» Recorded information:
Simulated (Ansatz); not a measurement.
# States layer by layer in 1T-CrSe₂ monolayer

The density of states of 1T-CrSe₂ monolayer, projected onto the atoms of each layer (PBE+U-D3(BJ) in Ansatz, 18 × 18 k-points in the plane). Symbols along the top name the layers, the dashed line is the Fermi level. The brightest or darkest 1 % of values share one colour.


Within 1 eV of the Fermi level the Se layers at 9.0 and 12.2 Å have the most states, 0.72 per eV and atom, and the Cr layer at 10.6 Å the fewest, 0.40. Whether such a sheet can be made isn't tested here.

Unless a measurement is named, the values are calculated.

» Work item:
From the first line of the listing above to the line with "Within 1 eV", please transcribe each line exactly, both ends included, and nothing beyond that.

» Problem solution:
Simulated (Ansatz); not a measurement.
# States layer by layer in 1T-CrSe₂ monolayer

The density of states of 1T-CrSe₂ monolayer, projected onto the atoms of each layer (PBE+U-D3(BJ) in Ansatz, 18 × 18 k-points in the plane). Symbols along the top name the layers, the dashed line is the Fermi level. The brightest or darkest 1 % of values share one colour.


Within 1 eV of the Fermi level the Se layers at 9.0 and 12.2 Å have the most states, 0.72 per eV and atom, and the Cr layer at 10.6 Å the fewest, 0.40. Whether such a sheet can be made isn't tested here.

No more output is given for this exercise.